Work order
Counting the line with "Carriers are added at" as the last one, copy out the lines of the data exactly from the first onward.

Dataset excerpts
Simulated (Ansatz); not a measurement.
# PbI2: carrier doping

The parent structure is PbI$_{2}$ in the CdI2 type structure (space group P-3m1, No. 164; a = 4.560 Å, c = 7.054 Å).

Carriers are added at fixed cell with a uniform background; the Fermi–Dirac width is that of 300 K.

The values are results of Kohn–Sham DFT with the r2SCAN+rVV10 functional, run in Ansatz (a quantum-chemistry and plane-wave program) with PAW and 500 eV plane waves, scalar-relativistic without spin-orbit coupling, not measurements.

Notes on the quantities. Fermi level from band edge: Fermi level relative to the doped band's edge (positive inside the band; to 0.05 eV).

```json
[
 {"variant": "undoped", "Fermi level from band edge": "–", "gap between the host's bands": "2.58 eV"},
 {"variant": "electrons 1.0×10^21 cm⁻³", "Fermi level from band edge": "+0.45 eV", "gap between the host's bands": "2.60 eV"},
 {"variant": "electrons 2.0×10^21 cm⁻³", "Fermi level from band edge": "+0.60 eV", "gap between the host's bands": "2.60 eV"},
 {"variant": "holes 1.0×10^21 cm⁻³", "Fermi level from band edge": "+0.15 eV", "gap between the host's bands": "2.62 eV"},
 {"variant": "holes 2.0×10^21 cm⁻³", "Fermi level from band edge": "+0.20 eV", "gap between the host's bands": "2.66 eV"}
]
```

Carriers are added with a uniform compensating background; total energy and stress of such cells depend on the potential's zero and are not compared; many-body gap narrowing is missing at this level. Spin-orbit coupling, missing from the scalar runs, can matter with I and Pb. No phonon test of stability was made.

Written reply
Simulated (Ansatz); not a measurement.
# PbI2: carrier doping

The parent structure is PbI$_{2}$ in the CdI2 type structure (space group P-3m1, No. 164; a = 4.560 Å, c = 7.054 Å).

Carriers are added at fixed cell with a uniform background; the Fermi–Dirac width is that of 300 K.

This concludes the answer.